> [Exercise]
All the entries that follow must be written out again exactly.

> [Provided material]
'''
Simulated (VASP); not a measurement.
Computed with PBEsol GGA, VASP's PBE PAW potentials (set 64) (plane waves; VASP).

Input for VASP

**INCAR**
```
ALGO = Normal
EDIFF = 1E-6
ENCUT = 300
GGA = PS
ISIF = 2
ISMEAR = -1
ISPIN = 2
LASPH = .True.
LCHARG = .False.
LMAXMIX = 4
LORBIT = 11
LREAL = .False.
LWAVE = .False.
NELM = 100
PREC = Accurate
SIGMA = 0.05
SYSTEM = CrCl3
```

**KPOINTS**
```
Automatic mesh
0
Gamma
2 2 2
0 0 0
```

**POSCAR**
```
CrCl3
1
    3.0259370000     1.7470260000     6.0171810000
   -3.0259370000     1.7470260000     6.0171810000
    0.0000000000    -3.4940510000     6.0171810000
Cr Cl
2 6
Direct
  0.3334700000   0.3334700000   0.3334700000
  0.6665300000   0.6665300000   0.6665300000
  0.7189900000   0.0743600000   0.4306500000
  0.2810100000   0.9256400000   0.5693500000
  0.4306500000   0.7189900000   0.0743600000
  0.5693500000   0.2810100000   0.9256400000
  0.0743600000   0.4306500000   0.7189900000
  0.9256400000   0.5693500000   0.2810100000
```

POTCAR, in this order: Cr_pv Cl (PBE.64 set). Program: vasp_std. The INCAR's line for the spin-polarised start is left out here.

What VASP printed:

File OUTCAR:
'''

> [Task answer]
Simulated (VASP); not a measurement.
Computed with PBEsol GGA, VASP's PBE PAW potentials (set 64) (plane waves; VASP).

Input for VASP

**INCAR**
```
ALGO = Normal
EDIFF = 1E-6
ENCUT = 300
GGA = PS
ISIF = 2
ISMEAR = -1
ISPIN = 2
LASPH = .True.
LCHARG = .False.
LMAXMIX = 4
LORBIT = 11
LREAL = .False.
LWAVE = .False.
NELM = 100
PREC = Accurate
SIGMA = 0.05
SYSTEM = CrCl3
```

**KPOINTS**
```
Automatic mesh
0
Gamma
2 2 2
0 0 0
```

**POSCAR**
```
CrCl3
1
    3.0259370000     1.7470260000     6.0171810000
   -3.0259370000     1.7470260000     6.0171810000
    0.0000000000    -3.4940510000     6.0171810000
Cr Cl
2 6
Direct
  0.3334700000   0.3334700000   0.3334700000
  0.6665300000   0.6665300000   0.6665300000
  0.7189900000   0.0743600000   0.4306500000
  0.2810100000   0.9256400000   0.5693500000
  0.4306500000   0.7189900000   0.0743600000
  0.5693500000   0.2810100000   0.9256400000
  0.0743600000   0.4306500000   0.7189900000
  0.9256400000   0.5693500000   0.2810100000
```

POTCAR, in this order: Cr_pv Cl (PBE.64 set). Program: vasp_std. The INCAR's line for the spin-polarised start is left out here.

What VASP printed:

File OUTCAR:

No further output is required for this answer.